____ DATA PROVIDED

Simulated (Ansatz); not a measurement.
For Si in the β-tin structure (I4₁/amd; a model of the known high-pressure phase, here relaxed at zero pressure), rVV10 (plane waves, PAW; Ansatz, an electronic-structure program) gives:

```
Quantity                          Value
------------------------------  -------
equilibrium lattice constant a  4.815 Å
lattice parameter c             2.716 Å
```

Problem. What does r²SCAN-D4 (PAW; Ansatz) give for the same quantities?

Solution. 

________

• _REQUIRED ACTION_:
To complete the exercise, print all of the entries exactly.

• _ANSWER BOX_:
Simulated (Ansatz); not a measurement.
For Si in the β-tin structure (I4₁/amd; a model of the known high-pressure phase, here relaxed at zero pressure), rVV10 (plane waves, PAW; Ansatz, an electronic-structure program) gives:

```
Quantity                          Value
------------------------------  -------
equilibrium lattice constant a  4.815 Å
lattice parameter c             2.716 Å
```

Problem. What does r²SCAN-D4 (PAW; Ansatz) give for the same quantities?

Solution. 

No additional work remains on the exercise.